* **EXTRACTED INFORMATION**

*** Begin section ***

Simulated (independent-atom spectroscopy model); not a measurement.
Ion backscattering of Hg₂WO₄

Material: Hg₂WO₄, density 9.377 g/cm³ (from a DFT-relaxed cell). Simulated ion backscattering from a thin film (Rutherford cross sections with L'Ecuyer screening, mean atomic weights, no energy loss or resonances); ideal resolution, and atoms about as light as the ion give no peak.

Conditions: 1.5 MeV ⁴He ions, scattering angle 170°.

*** End section ***

* **WORK REQUEST**
Every one of the entries must be printed exactly.

* **EXERCISE RESPONSE**
Simulated (independent-atom spectroscopy model); not a measurement.
Ion backscattering of Hg₂WO₄

Material: Hg₂WO₄, density 9.377 g/cm³ (from a DFT-relaxed cell). Simulated ion backscattering from a thin film (Rutherford cross sections with L'Ecuyer screening, mean atomic weights, no energy loss or resonances); ideal resolution, and atoms about as light as the ion give no peak.

Conditions: 1.5 MeV ⁴He ions, scattering angle 170°.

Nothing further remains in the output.